Work instruction:
Reproduce the listing below exactly, from its first line down to and including the line with "Work out the structure from the coordinates.".

·····

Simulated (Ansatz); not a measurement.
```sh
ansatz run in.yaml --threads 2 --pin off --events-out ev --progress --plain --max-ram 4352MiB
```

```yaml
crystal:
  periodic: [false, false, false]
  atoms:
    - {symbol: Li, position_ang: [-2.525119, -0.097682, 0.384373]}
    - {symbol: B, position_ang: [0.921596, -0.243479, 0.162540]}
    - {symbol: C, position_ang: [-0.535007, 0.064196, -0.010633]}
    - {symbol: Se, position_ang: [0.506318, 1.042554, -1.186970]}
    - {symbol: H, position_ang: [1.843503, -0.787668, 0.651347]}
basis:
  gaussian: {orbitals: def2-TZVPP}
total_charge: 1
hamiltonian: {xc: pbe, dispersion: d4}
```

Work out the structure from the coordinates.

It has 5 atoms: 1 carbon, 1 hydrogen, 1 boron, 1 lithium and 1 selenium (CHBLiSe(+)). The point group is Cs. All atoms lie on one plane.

·····

Task response:
Simulated (Ansatz); not a measurement.
```sh
ansatz run in.yaml --threads 2 --pin off --events-out ev --progress --plain --max-ram 4352MiB
```

```yaml
crystal:
  periodic: [false, false, false]
  atoms:
    - {symbol: Li, position_ang: [-2.525119, -0.097682, 0.384373]}
    - {symbol: B, position_ang: [0.921596, -0.243479, 0.162540]}
    - {symbol: C, position_ang: [-0.535007, 0.064196, -0.010633]}
    - {symbol: Se, position_ang: [0.506318, 1.042554, -1.186970]}
    - {symbol: H, position_ang: [1.843503, -0.787668, 0.651347]}
basis:
  gaussian: {orbitals: def2-TZVPP}
total_charge: 1
hamiltonian: {xc: pbe, dispersion: d4}
```

Work out the structure from the coordinates.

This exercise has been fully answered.